TASK ITEM
Your answer should be the lines from the start of the records through the line with "POTCAR, in this", copied word for word.

DATA EXTRACTS
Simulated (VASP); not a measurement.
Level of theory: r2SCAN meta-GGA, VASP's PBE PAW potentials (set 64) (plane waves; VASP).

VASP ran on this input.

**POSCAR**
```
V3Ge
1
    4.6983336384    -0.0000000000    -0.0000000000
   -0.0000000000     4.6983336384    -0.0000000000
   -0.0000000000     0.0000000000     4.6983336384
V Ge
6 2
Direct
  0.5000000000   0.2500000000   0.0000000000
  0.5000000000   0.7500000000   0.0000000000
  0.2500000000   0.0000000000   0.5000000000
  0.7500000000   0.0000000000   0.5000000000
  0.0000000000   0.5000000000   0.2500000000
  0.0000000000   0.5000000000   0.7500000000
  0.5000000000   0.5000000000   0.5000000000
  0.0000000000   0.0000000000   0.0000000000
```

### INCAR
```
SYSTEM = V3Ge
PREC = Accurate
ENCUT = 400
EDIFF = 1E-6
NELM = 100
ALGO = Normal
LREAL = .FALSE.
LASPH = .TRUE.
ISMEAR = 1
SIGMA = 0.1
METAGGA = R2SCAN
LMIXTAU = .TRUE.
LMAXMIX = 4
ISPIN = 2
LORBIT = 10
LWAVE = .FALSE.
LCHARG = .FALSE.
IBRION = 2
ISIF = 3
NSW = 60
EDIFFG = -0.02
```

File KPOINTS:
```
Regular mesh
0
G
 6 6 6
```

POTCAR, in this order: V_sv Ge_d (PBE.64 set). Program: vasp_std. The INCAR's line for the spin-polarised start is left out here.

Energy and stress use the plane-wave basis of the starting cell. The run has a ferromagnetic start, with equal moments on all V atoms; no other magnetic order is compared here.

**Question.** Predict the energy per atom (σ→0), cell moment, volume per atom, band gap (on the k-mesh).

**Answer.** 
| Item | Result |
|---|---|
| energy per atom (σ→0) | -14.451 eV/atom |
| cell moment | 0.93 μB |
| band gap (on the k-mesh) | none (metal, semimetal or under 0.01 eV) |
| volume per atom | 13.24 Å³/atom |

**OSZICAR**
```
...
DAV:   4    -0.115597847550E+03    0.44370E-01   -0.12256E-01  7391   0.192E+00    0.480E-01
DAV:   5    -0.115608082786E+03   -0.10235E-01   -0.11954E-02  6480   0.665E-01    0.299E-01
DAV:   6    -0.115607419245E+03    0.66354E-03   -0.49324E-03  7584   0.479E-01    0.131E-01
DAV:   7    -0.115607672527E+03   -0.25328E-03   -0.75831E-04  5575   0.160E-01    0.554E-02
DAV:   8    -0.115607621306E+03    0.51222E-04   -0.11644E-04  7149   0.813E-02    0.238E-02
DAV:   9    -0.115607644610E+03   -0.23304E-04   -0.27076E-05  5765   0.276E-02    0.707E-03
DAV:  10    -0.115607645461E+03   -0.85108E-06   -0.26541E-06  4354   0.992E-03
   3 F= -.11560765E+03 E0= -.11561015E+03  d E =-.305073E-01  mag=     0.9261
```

EXERCISE ANSWER
Simulated (VASP); not a measurement.
Level of theory: r2SCAN meta-GGA, VASP's PBE PAW potentials (set 64) (plane waves; VASP).

VASP ran on this input.

**POSCAR**
```
V3Ge
1
    4.6983336384    -0.0000000000    -0.0000000000
   -0.0000000000     4.6983336384    -0.0000000000
   -0.0000000000     0.0000000000     4.6983336384
V Ge
6 2
Direct
  0.5000000000   0.2500000000   0.0000000000
  0.5000000000   0.7500000000   0.0000000000
  0.2500000000   0.0000000000   0.5000000000
  0.7500000000   0.0000000000   0.5000000000
  0.0000000000   0.5000000000   0.2500000000
  0.0000000000   0.5000000000   0.7500000000
  0.5000000000   0.5000000000   0.5000000000
  0.0000000000   0.0000000000   0.0000000000
```

### INCAR
```
SYSTEM = V3Ge
PREC = Accurate
ENCUT = 400
EDIFF = 1E-6
NELM = 100
ALGO = Normal
LREAL = .FALSE.
LASPH = .TRUE.
ISMEAR = 1
SIGMA = 0.1
METAGGA = R2SCAN
LMIXTAU = .TRUE.
LMAXMIX = 4
ISPIN = 2
LORBIT = 10
LWAVE = .FALSE.
LCHARG = .FALSE.
IBRION = 2
ISIF = 3
NSW = 60
EDIFFG = -0.02
```

File KPOINTS:
```
Regular mesh
0
G
 6 6 6
```

POTCAR, in this order: V_sv Ge_d (PBE.64 set). Program: vasp_std. The INCAR's line for the spin-polarised start is left out here.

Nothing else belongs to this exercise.